**Dataset content:**
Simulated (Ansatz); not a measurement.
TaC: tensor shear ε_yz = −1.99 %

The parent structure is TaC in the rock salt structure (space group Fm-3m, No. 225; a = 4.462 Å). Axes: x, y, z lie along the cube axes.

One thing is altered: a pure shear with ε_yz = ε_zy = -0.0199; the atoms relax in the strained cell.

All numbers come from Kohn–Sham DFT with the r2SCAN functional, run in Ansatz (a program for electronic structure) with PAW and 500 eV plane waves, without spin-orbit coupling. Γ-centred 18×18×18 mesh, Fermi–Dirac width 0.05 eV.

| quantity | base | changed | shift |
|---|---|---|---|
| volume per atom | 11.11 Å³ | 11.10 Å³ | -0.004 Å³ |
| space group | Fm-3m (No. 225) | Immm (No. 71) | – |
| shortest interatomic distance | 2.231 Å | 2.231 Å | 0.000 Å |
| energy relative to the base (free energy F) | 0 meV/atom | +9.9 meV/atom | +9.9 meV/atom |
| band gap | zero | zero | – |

**Brief:** Every record should be repeated exactly; please leave none out.

**Exercise output:**
Simulated (Ansatz); not a measurement.
TaC: tensor shear ε_yz = −1.99 %

The parent structure is TaC in the rock salt structure (space group Fm-3m, No. 225; a = 4.462 Å). Axes: x, y, z lie along the cube axes.

One thing is altered: a pure shear with ε_yz = ε_zy = -0.0199; the atoms relax in the strained cell.

All numbers come from Kohn–Sham DFT with the r2SCAN functional, run in Ansatz (a program for electronic structure) with PAW and 500 eV plane waves, without spin-orbit coupling. Γ-centred 18×18×18 mesh, Fermi–Dirac width 0.05 eV.

| quantity | base | changed | shift |
|---|---|---|---|
| volume per atom | 11.11 Å³ | 11.10 Å³ | -0.004 Å³ |
| space group | Fm-3m (No. 225) | Immm (No. 71) | – |
| shortest interatomic distance | 2.231 Å | 2.231 Å | 0.000 Å |
| energy relative to the base (free energy F) | 0 meV/atom | +9.9 meV/atom | +9.9 meV/atom |
| band gap | zero | zero | – |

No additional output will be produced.